(Required action)
Reproduce the material that follows exactly, with no line left out.

═════ Records supplied

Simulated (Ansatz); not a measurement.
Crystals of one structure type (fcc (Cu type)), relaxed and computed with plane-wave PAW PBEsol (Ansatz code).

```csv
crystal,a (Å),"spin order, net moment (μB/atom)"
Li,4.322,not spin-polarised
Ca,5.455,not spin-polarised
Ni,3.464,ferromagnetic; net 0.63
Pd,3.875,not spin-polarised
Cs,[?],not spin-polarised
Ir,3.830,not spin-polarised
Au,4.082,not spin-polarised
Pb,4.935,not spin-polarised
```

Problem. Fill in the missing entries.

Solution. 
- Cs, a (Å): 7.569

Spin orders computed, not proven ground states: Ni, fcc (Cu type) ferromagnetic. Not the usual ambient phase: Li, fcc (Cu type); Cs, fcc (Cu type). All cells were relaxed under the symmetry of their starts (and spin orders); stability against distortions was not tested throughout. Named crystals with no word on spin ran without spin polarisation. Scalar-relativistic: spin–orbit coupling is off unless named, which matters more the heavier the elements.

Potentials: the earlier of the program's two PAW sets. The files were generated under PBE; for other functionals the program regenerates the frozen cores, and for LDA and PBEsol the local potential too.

══════════

(Answer area)
Simulated (Ansatz); not a measurement.
Crystals of one structure type (fcc (Cu type)), relaxed and computed with plane-wave PAW PBEsol (Ansatz code).

```csv
crystal,a (Å),"spin order, net moment (μB/atom)"
Li,4.322,not spin-polarised
Ca,5.455,not spin-polarised
Ni,3.464,ferromagnetic; net 0.63
Pd,3.875,not spin-polarised
Cs,[?],not spin-polarised
Ir,3.830,not spin-polarised
Au,4.082,not spin-polarised
Pb,4.935,not spin-polarised
```

Problem. Fill in the missing entries.

Solution. 
- Cs, a (Å): 7.569

Spin orders computed, not proven ground states: Ni, fcc (Cu type) ferromagnetic. Not the usual ambient phase: Li, fcc (Cu type); Cs, fcc (Cu type). All cells were relaxed under the symmetry of their starts (and spin orders); stability against distortions was not tested throughout. Named crystals with no word on spin ran without spin polarisation. Scalar-relativistic: spin–orbit coupling is off unless named, which matters more the heavier the elements.

Potentials: the earlier of the program's two PAW sets. The files were generated under PBE; for other functionals the program regenerates the frozen cores, and for LDA and PBEsol the local potential too.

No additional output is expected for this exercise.